# [Exercise]
Take the material below and reproduce, word for word, only the lines from the line with "pressure (GPa) |" through the line with "7.15 | -0.8 |".

::: Extracted entries
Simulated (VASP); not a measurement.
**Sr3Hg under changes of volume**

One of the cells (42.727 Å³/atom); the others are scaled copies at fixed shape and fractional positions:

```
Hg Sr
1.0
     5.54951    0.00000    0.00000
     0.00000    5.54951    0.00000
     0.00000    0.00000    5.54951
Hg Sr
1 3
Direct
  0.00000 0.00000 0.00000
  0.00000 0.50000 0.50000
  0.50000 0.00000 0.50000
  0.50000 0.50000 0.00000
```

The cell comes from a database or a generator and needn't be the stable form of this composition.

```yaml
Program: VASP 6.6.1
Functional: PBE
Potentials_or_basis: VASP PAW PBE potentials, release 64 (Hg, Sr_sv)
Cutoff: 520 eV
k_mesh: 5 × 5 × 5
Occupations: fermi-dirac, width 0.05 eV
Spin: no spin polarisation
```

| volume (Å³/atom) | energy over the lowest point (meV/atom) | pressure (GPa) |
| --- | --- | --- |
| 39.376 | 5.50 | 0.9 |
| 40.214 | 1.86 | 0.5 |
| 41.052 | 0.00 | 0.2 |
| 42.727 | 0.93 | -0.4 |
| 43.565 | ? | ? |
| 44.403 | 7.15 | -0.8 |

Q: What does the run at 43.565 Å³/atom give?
::::::

# [Task result]
| volume (Å³/atom) | energy over the lowest point (meV/atom) | pressure (GPa) |
| --- | --- | --- |
| 39.376 | 5.50 | 0.9 |
| 40.214 | 1.86 | 0.5 |
| 41.052 | 0.00 | 0.2 |
| 42.727 | 0.93 | -0.4 |
| 43.565 | ? | ? |
| 44.403 | 7.15 | -0.8 |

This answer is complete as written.